_Brief_
Each entry in the block below needs to be copied out exactly.

==*==
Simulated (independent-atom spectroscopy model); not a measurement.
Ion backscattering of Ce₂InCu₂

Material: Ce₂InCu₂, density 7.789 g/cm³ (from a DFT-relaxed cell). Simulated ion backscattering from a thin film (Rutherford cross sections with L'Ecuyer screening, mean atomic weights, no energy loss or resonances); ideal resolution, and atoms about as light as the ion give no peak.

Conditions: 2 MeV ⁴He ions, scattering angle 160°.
==*==

_Written answer_
Simulated (independent-atom spectroscopy model); not a measurement.
Ion backscattering of Ce₂InCu₂

Material: Ce₂InCu₂, density 7.789 g/cm³ (from a DFT-relaxed cell). Simulated ion backscattering from a thin film (Rutherford cross sections with L'Ecuyer screening, mean atomic weights, no energy loss or resonances); ideal resolution, and atoms about as light as the ion give no peak.

Conditions: 2 MeV ⁴He ions, scattering angle 160°.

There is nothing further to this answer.